• **Assigned task**: Would you please output the data exactly, omitting no line?

• **Dataset entries**:
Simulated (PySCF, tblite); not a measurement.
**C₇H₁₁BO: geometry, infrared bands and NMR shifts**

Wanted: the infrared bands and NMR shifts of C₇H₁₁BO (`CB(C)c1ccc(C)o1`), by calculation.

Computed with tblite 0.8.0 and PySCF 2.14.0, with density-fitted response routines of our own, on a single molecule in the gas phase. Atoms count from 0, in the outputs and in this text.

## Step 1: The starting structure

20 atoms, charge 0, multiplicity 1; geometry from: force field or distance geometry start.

• **Worked solution**:
Simulated (PySCF, tblite); not a measurement.
**C₇H₁₁BO: geometry, infrared bands and NMR shifts**

Wanted: the infrared bands and NMR shifts of C₇H₁₁BO (`CB(C)c1ccc(C)o1`), by calculation.

Computed with tblite 0.8.0 and PySCF 2.14.0, with density-fitted response routines of our own, on a single molecule in the gas phase. Atoms count from 0, in the outputs and in this text.

## Step 1: The starting structure

20 atoms, charge 0, multiplicity 1; geometry from: force field or distance geometry start.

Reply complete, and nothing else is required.